=== Input data ===
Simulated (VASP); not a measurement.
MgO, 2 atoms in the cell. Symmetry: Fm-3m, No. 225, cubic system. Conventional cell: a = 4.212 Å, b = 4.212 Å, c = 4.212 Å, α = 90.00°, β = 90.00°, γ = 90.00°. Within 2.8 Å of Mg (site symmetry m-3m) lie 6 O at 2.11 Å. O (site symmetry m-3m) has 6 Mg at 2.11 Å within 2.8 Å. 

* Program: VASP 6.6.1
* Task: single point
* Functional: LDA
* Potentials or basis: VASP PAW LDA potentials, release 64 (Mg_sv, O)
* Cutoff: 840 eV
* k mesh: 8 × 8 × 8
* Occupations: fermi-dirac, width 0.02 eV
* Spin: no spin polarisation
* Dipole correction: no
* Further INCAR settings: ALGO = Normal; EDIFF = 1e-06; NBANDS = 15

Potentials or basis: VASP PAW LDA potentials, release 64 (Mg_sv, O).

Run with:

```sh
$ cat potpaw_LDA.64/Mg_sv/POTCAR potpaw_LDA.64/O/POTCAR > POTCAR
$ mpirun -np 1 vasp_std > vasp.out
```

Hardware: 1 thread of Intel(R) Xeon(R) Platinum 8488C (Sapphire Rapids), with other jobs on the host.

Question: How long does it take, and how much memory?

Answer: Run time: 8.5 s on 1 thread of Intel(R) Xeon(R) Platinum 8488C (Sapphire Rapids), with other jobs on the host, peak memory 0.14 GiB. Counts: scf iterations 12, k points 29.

=== Brief ===
Please give an exact copy of every entry.

=== Worked solution ===
Simulated (VASP); not a measurement.
MgO, 2 atoms in the cell. Symmetry: Fm-3m, No. 225, cubic system. Conventional cell: a = 4.212 Å, b = 4.212 Å, c = 4.212 Å, α = 90.00°, β = 90.00°, γ = 90.00°. Within 2.8 Å of Mg (site symmetry m-3m) lie 6 O at 2.11 Å. O (site symmetry m-3m) has 6 Mg at 2.11 Å within 2.8 Å. 

* Program: VASP 6.6.1
* Task: single point
* Functional: LDA
* Potentials or basis: VASP PAW LDA potentials, release 64 (Mg_sv, O)
* Cutoff: 840 eV
* k mesh: 8 × 8 × 8
* Occupations: fermi-dirac, width 0.02 eV
* Spin: no spin polarisation
* Dipole correction: no
* Further INCAR settings: ALGO = Normal; EDIFF = 1e-06; NBANDS = 15

Potentials or basis: VASP PAW LDA potentials, release 64 (Mg_sv, O).

Run with:

```sh
$ cat potpaw_LDA.64/Mg_sv/POTCAR potpaw_LDA.64/O/POTCAR > POTCAR
$ mpirun -np 1 vasp_std > vasp.out
```

Hardware: 1 thread of Intel(R) Xeon(R) Platinum 8488C (Sapphire Rapids), with other jobs on the host.

Question: How long does it take, and how much memory?

Answer: Run time: 8.5 s on 1 thread of Intel(R) Xeon(R) Platinum 8488C (Sapphire Rapids), with other jobs on the host, peak memory 0.14 GiB. Counts: scf iterations 12, k points 29.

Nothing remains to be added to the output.